■ WORK TASK ■
With both ends included, transcribe exactly the records below from their first line to the line that contains "Ansatz 0.2.0; DFT, PBEsol, plane-wave".

■ DATA EXTRACT ■
========================================

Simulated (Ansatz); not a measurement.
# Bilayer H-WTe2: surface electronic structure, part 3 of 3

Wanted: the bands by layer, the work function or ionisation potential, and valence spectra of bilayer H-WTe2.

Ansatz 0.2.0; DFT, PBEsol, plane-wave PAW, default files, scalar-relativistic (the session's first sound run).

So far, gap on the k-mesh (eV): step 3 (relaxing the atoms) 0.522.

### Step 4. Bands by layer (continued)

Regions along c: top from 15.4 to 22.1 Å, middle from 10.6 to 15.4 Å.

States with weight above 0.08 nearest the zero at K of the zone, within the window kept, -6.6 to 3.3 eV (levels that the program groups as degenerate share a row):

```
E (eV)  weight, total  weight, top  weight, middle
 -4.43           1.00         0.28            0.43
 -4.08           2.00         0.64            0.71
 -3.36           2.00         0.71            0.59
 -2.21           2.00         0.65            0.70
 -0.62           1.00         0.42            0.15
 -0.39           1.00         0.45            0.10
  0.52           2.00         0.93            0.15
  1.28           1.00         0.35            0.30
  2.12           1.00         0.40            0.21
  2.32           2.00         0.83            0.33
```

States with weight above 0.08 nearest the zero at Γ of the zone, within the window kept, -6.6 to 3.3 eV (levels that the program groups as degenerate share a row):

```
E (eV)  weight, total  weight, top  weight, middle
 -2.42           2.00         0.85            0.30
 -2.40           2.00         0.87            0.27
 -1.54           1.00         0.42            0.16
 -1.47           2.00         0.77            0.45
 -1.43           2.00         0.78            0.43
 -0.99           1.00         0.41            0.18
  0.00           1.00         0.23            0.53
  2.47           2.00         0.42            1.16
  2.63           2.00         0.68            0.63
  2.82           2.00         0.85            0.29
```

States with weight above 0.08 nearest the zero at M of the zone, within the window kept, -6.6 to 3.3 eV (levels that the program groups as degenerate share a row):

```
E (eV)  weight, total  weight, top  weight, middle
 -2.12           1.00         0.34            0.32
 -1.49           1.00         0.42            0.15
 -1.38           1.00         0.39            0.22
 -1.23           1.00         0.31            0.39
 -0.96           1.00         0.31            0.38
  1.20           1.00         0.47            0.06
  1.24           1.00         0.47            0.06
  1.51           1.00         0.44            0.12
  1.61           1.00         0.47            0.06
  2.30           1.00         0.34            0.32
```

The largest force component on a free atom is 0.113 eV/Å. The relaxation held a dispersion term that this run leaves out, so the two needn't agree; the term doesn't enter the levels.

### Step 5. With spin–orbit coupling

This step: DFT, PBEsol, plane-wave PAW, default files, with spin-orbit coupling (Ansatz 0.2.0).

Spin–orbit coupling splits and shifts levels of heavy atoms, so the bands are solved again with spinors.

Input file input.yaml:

========================================

■ RESULT ■
Simulated (Ansatz); not a measurement.
# Bilayer H-WTe2: surface electronic structure, part 3 of 3

Wanted: the bands by layer, the work function or ionisation potential, and valence spectra of bilayer H-WTe2.

Ansatz 0.2.0; DFT, PBEsol, plane-wave PAW, default files, scalar-relativistic (the session's first sound run).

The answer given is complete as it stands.